==========

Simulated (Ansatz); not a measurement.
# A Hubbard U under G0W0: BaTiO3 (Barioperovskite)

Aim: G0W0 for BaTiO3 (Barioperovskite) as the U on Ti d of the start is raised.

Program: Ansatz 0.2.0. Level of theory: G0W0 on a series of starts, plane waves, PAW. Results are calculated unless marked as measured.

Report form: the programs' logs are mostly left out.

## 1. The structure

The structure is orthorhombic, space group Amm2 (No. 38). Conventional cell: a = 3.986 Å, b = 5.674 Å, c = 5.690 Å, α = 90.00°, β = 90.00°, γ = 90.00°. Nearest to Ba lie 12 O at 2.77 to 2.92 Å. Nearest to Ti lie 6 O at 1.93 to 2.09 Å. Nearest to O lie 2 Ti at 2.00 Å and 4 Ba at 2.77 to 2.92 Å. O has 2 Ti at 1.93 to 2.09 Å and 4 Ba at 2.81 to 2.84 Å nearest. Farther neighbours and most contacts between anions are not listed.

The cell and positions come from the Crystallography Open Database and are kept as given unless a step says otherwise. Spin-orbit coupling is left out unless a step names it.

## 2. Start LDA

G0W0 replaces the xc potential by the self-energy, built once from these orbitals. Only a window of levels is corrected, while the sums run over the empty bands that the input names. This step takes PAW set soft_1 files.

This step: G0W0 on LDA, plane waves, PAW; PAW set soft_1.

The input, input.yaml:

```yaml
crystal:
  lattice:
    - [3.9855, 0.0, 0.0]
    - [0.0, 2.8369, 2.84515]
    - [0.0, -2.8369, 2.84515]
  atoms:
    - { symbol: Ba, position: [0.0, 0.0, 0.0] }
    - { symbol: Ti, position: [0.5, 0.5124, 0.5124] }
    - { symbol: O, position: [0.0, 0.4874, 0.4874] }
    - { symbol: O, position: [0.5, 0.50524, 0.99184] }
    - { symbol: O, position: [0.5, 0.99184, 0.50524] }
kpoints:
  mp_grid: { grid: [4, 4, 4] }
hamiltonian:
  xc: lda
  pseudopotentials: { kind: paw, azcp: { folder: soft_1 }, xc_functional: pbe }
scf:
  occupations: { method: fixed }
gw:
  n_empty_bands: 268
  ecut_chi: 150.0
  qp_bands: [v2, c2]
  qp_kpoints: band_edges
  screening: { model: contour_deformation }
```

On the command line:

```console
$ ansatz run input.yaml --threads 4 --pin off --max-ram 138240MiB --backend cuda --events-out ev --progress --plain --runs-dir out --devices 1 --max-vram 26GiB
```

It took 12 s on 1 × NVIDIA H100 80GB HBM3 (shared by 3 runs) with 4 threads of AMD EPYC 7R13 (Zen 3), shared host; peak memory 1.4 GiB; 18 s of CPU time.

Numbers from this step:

==========

_ACTION ITEM_. Return exactly what appears above, from the first line of the entries to the line with "Program: Ansatz 0.2.0.", inclusive.

_REPLY_.
Simulated (Ansatz); not a measurement.
# A Hubbard U under G0W0: BaTiO3 (Barioperovskite)

Aim: G0W0 for BaTiO3 (Barioperovskite) as the U on Ti d of the start is raised.

Program: Ansatz 0.2.0. Level of theory: G0W0 on a series of starts, plane waves, PAW. Results are calculated unless marked as measured.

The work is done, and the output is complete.